## WORK ORDER
The entire listing below must be written out word for word.

(EXCERPTED DATA)
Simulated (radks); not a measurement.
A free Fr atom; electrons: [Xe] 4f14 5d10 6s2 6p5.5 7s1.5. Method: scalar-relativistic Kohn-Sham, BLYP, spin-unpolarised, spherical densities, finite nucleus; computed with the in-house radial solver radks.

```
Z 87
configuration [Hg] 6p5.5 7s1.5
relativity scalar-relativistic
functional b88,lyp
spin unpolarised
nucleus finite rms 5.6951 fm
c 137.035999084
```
(End EXCERPTED DATA)

## YOUR SOLUTION
Simulated (radks); not a measurement.
A free Fr atom; electrons: [Xe] 4f14 5d10 6s2 6p5.5 7s1.5. Method: scalar-relativistic Kohn-Sham, BLYP, spin-unpolarised, spherical densities, finite nucleus; computed with the in-house radial solver radks.

```
Z 87
configuration [Hg] 6p5.5 7s1.5
relativity scalar-relativistic
functional b88,lyp
spin unpolarised
nucleus finite rms 5.6951 fm
c 137.035999084
```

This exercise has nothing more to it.